Source data:
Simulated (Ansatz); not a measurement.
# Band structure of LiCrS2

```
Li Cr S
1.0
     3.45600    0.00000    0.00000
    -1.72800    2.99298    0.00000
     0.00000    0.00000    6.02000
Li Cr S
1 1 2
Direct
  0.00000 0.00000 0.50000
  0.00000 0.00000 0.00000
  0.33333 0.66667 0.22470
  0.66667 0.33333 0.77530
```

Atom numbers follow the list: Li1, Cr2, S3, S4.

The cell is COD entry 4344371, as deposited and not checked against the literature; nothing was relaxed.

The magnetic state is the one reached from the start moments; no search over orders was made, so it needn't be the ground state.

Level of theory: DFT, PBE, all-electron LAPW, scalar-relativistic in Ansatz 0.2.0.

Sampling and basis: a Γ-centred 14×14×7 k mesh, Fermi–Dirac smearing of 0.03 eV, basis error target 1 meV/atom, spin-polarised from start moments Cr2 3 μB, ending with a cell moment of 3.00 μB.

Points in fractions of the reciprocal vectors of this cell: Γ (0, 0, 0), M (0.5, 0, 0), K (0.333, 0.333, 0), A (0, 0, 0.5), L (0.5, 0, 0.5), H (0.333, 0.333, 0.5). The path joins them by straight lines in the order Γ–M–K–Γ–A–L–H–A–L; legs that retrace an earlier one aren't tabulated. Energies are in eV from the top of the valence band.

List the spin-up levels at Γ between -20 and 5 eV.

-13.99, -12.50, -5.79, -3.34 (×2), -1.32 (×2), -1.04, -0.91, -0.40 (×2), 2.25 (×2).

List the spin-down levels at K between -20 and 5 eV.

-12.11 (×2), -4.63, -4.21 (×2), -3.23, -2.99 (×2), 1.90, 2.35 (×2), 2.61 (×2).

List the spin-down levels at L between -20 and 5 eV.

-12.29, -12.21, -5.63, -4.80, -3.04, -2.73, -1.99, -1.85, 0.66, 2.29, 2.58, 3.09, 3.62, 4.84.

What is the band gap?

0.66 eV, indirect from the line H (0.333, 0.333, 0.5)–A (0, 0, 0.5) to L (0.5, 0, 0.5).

Task item: Output the first line of the entries above and every line after it, exactly as written, ending with the line that contains "The cell is".

Exercise result:
Simulated (Ansatz); not a measurement.
# Band structure of LiCrS2

```
Li Cr S
1.0
     3.45600    0.00000    0.00000
    -1.72800    2.99298    0.00000
     0.00000    0.00000    6.02000
Li Cr S
1 1 2
Direct
  0.00000 0.00000 0.50000
  0.00000 0.00000 0.00000
  0.33333 0.66667 0.22470
  0.66667 0.33333 0.77530
```

Atom numbers follow the list: Li1, Cr2, S3, S4.

The cell is COD entry 4344371, as deposited and not checked against the literature; nothing was relaxed.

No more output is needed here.